Data under study Start Marker

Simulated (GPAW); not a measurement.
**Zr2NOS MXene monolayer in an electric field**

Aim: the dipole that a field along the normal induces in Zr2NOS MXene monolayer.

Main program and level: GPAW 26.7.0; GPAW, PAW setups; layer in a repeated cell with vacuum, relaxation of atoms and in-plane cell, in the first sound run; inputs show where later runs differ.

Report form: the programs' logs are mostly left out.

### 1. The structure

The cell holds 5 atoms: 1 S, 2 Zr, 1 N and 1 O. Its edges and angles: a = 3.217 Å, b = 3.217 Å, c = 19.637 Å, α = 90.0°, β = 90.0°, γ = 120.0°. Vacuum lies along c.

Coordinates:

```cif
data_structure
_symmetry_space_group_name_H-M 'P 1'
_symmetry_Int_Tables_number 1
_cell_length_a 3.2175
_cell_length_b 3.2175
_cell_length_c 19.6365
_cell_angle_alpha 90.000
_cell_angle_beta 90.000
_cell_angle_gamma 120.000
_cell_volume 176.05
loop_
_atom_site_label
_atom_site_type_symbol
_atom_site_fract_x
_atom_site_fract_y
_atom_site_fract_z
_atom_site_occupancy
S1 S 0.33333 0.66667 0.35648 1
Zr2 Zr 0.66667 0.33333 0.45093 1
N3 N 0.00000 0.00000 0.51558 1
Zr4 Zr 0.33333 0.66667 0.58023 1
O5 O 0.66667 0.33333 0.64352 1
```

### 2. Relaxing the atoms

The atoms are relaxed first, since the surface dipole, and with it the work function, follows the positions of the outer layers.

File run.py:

Data under study End Marker

◆ **Work instruction**
If a line falls between the first line of the records and the line containing "Main program and", inclusive, repeat it exactly; leave out all others.

◆ **Task response**
Simulated (GPAW); not a measurement.
**Zr2NOS MXene monolayer in an electric field**

Aim: the dipole that a field along the normal induces in Zr2NOS MXene monolayer.

Main program and level: GPAW 26.7.0; GPAW, PAW setups; layer in a repeated cell with vacuum, relaxation of atoms and in-plane cell, in the first sound run; inputs show where later runs differ.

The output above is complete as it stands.